■ Data extracts ■
[Start of Attachment]
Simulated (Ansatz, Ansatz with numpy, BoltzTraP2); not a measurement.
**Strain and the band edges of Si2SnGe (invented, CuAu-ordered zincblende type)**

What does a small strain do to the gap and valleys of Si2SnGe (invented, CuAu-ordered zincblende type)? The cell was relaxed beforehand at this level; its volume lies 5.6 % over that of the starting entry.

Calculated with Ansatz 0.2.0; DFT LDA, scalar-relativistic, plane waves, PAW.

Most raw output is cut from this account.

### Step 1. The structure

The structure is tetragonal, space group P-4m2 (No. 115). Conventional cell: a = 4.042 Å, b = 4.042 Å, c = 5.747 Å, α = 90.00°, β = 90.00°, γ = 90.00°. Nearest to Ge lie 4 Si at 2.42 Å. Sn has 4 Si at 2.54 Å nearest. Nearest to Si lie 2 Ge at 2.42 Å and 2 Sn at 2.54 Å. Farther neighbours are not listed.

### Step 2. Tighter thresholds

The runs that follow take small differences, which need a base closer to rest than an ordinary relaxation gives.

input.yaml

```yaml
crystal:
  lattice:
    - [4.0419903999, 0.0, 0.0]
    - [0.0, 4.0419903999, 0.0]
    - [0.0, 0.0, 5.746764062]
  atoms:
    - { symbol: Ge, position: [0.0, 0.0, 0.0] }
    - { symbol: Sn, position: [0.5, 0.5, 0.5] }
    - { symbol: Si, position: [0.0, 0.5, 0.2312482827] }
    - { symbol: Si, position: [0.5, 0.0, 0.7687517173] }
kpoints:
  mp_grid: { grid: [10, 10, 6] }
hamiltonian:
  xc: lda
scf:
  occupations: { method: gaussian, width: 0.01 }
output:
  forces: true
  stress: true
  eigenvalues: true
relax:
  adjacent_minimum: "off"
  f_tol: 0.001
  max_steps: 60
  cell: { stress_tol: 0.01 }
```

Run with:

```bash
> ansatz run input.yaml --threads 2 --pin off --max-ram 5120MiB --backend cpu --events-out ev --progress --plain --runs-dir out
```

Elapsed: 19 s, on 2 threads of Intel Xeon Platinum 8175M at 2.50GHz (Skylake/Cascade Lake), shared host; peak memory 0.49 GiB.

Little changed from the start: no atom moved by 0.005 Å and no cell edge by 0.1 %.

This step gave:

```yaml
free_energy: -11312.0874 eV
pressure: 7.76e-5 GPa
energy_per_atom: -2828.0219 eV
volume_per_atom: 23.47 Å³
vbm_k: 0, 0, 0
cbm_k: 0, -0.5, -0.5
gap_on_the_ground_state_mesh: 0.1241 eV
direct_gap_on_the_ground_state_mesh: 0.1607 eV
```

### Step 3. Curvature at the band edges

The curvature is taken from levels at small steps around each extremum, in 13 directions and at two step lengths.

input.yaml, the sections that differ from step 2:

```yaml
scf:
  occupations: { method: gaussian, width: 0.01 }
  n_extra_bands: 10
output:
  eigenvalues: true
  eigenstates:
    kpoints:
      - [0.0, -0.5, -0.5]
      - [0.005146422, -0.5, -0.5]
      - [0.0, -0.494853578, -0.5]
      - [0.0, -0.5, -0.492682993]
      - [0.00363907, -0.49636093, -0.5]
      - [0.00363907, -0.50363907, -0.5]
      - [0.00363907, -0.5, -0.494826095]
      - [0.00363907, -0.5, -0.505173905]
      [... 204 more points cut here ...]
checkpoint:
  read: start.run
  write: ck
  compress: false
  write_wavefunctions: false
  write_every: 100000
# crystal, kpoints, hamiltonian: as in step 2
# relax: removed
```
[End of Attachment]

■ Assigned task ■
Only the lines from the first line of the material above through the line that contains "### Step 1. The structure" should be quoted, each one exactly.

■ Written reply ■
Simulated (Ansatz, Ansatz with numpy, BoltzTraP2); not a measurement.
**Strain and the band edges of Si2SnGe (invented, CuAu-ordered zincblende type)**

What does a small strain do to the gap and valleys of Si2SnGe (invented, CuAu-ordered zincblende type)? The cell was relaxed beforehand at this level; its volume lies 5.6 % over that of the starting entry.

Calculated with Ansatz 0.2.0; DFT LDA, scalar-relativistic, plane waves, PAW.

Most raw output is cut from this account.

### Step 1. The structure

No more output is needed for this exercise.